*Work instruction*.
Write the entries below out again without a single difference.

Provided information Start Marker

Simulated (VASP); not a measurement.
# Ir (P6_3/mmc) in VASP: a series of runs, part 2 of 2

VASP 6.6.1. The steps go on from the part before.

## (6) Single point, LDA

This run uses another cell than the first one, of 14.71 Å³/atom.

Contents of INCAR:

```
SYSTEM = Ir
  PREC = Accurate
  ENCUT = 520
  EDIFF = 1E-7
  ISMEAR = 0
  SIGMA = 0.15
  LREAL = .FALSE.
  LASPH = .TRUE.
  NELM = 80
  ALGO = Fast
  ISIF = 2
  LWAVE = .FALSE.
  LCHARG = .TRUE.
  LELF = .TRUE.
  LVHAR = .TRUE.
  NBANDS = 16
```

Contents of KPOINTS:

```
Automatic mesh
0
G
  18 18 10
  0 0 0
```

Provided information End Marker

*Written response*.
Simulated (VASP); not a measurement.
# Ir (P6_3/mmc) in VASP: a series of runs, part 2 of 2

VASP 6.6.1. The steps go on from the part before.

## (6) Single point, LDA

This run uses another cell than the first one, of 14.71 Å³/atom.

Contents of INCAR:

```
SYSTEM = Ir
  PREC = Accurate
  ENCUT = 520
  EDIFF = 1E-7
  ISMEAR = 0
  SIGMA = 0.15
  LREAL = .FALSE.
  LASPH = .TRUE.
  NELM = 80
  ALGO = Fast
  ISIF = 2
  LWAVE = .FALSE.
  LCHARG = .TRUE.
  LELF = .TRUE.
  LVHAR = .TRUE.
  NBANDS = 16
```

Contents of KPOINTS:

```
Automatic mesh
0
G
  18 18 10
  0 0 0
```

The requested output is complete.